_BRIEF_
Once the line with "- Energy extrapolated" is found in the entries below, print it and each following line exactly, stopping after the line with "21.2 | -6.87 |"; print nothing else.

_RECORDS SUPPLIED_
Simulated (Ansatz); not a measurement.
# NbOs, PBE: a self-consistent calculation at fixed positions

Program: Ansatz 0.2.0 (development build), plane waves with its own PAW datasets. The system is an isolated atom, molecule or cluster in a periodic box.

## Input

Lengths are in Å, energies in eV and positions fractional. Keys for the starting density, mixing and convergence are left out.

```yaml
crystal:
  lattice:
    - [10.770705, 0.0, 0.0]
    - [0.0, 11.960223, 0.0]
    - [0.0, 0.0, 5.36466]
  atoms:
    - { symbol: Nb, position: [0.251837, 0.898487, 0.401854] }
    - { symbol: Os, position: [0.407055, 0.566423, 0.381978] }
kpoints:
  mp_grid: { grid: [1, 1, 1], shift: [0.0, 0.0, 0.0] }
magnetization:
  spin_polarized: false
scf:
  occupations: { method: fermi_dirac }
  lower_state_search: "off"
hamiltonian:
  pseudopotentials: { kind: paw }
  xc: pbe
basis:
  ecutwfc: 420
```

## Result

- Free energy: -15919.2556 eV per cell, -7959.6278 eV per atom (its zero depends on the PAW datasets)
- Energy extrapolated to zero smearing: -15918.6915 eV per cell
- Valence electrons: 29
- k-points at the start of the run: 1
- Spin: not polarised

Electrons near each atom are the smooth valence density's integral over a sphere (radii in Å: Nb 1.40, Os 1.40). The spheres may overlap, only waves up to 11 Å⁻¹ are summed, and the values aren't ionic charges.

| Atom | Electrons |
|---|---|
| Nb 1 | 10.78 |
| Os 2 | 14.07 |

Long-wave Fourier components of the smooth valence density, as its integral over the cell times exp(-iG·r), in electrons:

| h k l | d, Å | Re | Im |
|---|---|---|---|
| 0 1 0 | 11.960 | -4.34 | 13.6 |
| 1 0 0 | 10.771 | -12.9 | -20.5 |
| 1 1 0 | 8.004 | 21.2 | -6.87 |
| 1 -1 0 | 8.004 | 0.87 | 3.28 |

_EXERCISE ANSWER_
- Energy extrapolated to zero smearing: -15918.6915 eV per cell
- Valence electrons: 29
- k-points at the start of the run: 1
- Spin: not polarised

Electrons near each atom are the smooth valence density's integral over a sphere (radii in Å: Nb 1.40, Os 1.40). The spheres may overlap, only waves up to 11 Å⁻¹ are summed, and the values aren't ionic charges.

| Atom | Electrons |
|---|---|
| Nb 1 | 10.78 |
| Os 2 | 14.07 |

Long-wave Fourier components of the smooth valence density, as its integral over the cell times exp(-iG·r), in electrons:

| h k l | d, Å | Re | Im |
|---|---|---|---|
| 0 1 0 | 11.960 | -4.34 | 13.6 |
| 1 0 0 | 10.771 | -12.9 | -20.5 |
| 1 1 0 | 8.004 | 21.2 | -6.87 |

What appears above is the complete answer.